*** Opening DATA PROVIDED ***
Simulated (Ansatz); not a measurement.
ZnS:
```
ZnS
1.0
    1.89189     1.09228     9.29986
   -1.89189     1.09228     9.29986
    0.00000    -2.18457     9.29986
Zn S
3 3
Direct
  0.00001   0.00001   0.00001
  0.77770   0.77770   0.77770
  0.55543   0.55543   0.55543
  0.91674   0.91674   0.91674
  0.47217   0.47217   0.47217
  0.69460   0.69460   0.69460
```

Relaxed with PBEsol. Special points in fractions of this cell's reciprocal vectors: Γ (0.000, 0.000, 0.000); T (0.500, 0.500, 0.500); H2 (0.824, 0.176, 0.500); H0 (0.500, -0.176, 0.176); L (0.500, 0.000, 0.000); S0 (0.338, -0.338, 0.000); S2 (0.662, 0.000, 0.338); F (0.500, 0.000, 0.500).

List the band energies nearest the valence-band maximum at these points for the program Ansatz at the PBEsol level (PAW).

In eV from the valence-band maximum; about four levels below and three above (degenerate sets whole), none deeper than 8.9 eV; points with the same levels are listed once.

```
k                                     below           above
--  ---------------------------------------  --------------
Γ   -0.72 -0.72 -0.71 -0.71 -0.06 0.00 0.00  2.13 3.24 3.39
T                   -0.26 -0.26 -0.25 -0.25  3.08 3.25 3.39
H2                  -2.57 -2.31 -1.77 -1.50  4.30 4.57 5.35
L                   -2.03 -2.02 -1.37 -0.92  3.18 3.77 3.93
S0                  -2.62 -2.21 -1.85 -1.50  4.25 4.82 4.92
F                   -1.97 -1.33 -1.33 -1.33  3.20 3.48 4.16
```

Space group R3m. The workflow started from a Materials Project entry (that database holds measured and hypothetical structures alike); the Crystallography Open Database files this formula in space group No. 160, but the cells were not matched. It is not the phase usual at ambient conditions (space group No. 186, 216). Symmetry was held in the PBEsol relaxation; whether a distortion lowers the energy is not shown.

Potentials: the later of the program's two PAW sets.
*** Closing DATA PROVIDED ***

WORK ITEM.
Give back exactly the lines of the listing above that run from the line with "Relaxed with PBEsol." to the line with "In eV from the", inclusive.

EXERCISE OUTPUT.
Relaxed with PBEsol. Special points in fractions of this cell's reciprocal vectors: Γ (0.000, 0.000, 0.000); T (0.500, 0.500, 0.500); H2 (0.824, 0.176, 0.500); H0 (0.500, -0.176, 0.176); L (0.500, 0.000, 0.000); S0 (0.338, -0.338, 0.000); S2 (0.662, 0.000, 0.338); F (0.500, 0.000, 0.500).

List the band energies nearest the valence-band maximum at these points for the program Ansatz at the PBEsol level (PAW).

In eV from the valence-band maximum; about four levels below and three above (degenerate sets whole), none deeper than 8.9 eV; points with the same levels are listed once.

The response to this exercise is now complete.